**REQUIREMENT**
Repeat the lines below exactly as written, please, from the line with "Worked out: A" to the line with "Energies are extrapolated to zero smearing.", both lines included, and no others.

╭─ SUPPLIED DATA

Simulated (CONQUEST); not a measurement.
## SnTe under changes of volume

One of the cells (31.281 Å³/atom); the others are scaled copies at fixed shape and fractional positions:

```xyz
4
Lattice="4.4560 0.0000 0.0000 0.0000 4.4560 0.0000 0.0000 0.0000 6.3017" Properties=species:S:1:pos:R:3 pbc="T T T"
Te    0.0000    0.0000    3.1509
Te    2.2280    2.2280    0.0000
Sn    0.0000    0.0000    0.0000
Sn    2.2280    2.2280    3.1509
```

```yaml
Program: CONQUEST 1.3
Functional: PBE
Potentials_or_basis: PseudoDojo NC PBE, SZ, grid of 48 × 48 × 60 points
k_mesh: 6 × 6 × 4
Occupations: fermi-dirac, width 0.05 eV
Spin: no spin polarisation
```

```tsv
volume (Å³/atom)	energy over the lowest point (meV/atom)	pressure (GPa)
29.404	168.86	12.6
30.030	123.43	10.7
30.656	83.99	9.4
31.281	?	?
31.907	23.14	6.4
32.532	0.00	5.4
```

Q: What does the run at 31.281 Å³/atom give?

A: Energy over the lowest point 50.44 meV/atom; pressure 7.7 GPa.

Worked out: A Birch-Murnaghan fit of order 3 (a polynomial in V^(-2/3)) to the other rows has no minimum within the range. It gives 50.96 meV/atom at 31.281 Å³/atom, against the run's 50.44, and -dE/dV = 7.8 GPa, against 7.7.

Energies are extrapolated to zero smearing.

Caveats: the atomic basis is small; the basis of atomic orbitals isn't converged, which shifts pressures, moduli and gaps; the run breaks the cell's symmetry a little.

╰─

**ANSWER BOX**
Worked out: A Birch-Murnaghan fit of order 3 (a polynomial in V^(-2/3)) to the other rows has no minimum within the range. It gives 50.96 meV/atom at 31.281 Å³/atom, against the run's 50.44, and -dE/dV = 7.8 GPa, against 7.7.

Energies are extrapolated to zero smearing.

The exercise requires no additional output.